Exercise: Once you reach the line containing "G. Upper layer shifted by (0.5, 0)" in the entries below, write out that line and each one after it down to the line containing "A (-14.1 meV/Å²).", exactly and with nothing added.

Input data:
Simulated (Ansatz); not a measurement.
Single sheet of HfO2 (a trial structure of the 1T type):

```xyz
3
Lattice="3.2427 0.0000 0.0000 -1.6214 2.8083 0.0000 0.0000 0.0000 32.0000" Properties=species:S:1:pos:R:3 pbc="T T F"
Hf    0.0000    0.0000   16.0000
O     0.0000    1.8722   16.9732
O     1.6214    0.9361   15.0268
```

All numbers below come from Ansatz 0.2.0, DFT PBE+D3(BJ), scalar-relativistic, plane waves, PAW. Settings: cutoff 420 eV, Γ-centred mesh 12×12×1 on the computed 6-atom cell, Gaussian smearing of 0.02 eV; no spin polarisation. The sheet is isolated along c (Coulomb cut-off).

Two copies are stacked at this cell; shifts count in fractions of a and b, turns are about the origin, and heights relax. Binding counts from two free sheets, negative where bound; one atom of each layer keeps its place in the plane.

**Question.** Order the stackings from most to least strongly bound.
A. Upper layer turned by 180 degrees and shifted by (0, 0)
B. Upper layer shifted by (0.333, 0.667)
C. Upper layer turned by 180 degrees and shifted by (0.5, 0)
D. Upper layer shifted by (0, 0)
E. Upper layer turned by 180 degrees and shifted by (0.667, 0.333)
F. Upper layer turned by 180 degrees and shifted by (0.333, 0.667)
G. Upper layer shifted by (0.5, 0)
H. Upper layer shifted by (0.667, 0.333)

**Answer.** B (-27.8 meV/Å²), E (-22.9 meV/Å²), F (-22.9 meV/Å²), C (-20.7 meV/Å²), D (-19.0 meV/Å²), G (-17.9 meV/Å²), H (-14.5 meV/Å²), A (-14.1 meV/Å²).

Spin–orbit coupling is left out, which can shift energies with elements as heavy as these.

Response box:
G. Upper layer shifted by (0.5, 0)
H. Upper layer shifted by (0.667, 0.333)

**Answer.** B (-27.8 meV/Å²), E (-22.9 meV/Å²), F (-22.9 meV/Å²), C (-20.7 meV/Å²), D (-19.0 meV/Å²), G (-17.9 meV/Å²), H (-14.5 meV/Å²), A (-14.1 meV/Å²).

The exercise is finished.